# [Work request]
The full listing needs to be output exactly.

# [Stored data]

********

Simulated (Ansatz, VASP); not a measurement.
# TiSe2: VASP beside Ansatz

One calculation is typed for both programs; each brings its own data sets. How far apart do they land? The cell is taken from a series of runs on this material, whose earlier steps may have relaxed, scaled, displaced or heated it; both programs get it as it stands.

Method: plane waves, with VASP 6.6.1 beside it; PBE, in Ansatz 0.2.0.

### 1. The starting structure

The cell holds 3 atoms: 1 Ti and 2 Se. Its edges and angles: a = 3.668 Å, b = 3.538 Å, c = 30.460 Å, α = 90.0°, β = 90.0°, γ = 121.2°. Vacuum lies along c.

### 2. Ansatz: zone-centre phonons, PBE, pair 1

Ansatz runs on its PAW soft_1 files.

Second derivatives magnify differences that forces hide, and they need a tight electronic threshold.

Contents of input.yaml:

********

# [Task output]
Simulated (Ansatz, VASP); not a measurement.
# TiSe2: VASP beside Ansatz

One calculation is typed for both programs; each brings its own data sets. How far apart do they land? The cell is taken from a series of runs on this material, whose earlier steps may have relaxed, scaled, displaced or heated it; both programs get it as it stands.

Method: plane waves, with VASP 6.6.1 beside it; PBE, in Ansatz 0.2.0.

### 1. The starting structure

The cell holds 3 atoms: 1 Ti and 2 Se. Its edges and angles: a = 3.668 Å, b = 3.538 Å, c = 30.460 Å, α = 90.0°, β = 90.0°, γ = 121.2°. Vacuum lies along c.

### 2. Ansatz: zone-centre phonons, PBE, pair 1

Ansatz runs on its PAW soft_1 files.

Second derivatives magnify differences that forces hide, and they need a tight electronic threshold.

Contents of input.yaml:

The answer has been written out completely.